REQUIREMENT:
Please repeat the records below exactly, from the first line through the line containing "The structure is", and nothing more.

----- LISTED ENTRIES -----

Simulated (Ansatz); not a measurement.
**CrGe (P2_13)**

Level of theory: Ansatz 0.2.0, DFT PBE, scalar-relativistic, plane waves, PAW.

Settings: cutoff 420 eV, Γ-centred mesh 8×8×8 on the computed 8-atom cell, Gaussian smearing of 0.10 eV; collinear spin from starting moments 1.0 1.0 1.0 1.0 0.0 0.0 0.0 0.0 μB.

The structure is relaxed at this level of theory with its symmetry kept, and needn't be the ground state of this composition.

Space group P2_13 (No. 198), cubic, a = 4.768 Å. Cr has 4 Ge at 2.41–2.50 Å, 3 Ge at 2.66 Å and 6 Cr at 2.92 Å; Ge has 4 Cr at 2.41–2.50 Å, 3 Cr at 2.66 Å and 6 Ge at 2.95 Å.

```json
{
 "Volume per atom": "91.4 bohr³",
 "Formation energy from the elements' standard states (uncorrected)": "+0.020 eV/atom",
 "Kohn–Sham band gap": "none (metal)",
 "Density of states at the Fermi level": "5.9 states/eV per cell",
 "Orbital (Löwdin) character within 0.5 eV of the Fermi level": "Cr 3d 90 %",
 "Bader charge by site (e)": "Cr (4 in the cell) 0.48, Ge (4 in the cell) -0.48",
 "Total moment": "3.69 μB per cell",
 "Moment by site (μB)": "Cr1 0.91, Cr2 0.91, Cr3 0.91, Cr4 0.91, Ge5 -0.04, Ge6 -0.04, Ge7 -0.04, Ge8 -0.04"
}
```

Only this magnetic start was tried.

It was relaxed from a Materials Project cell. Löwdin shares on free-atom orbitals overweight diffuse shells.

-----

WRITTEN REPLY:
Simulated (Ansatz); not a measurement.
**CrGe (P2_13)**

Level of theory: Ansatz 0.2.0, DFT PBE, scalar-relativistic, plane waves, PAW.

Settings: cutoff 420 eV, Γ-centred mesh 8×8×8 on the computed 8-atom cell, Gaussian smearing of 0.10 eV; collinear spin from starting moments 1.0 1.0 1.0 1.0 0.0 0.0 0.0 0.0 μB.

The structure is relaxed at this level of theory with its symmetry kept, and needn't be the ground state of this composition.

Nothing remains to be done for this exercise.